* Records supplied *
++++++++++
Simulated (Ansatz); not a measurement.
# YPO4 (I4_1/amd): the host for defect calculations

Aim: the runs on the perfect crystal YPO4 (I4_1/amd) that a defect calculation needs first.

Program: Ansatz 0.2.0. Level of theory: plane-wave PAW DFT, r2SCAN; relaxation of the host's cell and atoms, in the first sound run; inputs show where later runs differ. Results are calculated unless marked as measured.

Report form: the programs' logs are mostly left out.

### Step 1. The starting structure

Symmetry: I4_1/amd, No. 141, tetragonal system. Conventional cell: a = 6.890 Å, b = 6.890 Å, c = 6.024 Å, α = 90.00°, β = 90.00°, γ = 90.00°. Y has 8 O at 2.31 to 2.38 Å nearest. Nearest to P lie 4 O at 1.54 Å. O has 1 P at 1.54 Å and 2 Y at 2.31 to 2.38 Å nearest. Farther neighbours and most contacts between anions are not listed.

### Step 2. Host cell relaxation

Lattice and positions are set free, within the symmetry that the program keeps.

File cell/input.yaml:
++++++++++

* Work instruction *
Within the material above, copy exactly the lines from the line that holds "Program: Ansatz 0.2.0." up to and including the line that holds "Lattice and positions".

* Exercise answer *
Program: Ansatz 0.2.0. Level of theory: plane-wave PAW DFT, r2SCAN; relaxation of the host's cell and atoms, in the first sound run; inputs show where later runs differ. Results are calculated unless marked as measured.

Report form: the programs' logs are mostly left out.

### Step 1. The starting structure

Symmetry: I4_1/amd, No. 141, tetragonal system. Conventional cell: a = 6.890 Å, b = 6.890 Å, c = 6.024 Å, α = 90.00°, β = 90.00°, γ = 90.00°. Y has 8 O at 2.31 to 2.38 Å nearest. Nearest to P lie 4 O at 1.54 Å. O has 1 P at 1.54 Å and 2 Y at 2.31 to 2.38 Å nearest. Farther neighbours and most contacts between anions are not listed.

### Step 2. Host cell relaxation

Lattice and positions are set free, within the symmetry that the program keeps.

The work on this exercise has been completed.